Brief
Below are the records. Retype exactly the lines between the lines holding "Mg on the Al site in AlP, a" and "Left: the surroundings", inclusive.

====== Record set

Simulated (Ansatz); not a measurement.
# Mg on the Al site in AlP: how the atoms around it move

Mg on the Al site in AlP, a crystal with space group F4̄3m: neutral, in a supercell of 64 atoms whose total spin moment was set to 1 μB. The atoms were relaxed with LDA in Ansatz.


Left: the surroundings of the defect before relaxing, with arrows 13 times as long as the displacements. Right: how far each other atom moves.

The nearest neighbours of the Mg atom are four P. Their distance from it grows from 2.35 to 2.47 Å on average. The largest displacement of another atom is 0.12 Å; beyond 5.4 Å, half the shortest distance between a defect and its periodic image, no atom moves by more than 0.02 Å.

============

Task answer
Mg on the Al site in AlP, a crystal with space group F4̄3m: neutral, in a supercell of 64 atoms whose total spin moment was set to 1 μB. The atoms were relaxed with LDA in Ansatz.


Left: the surroundings of the defect before relaxing, with arrows 13 times as long as the displacements. Right: how far each other atom moves.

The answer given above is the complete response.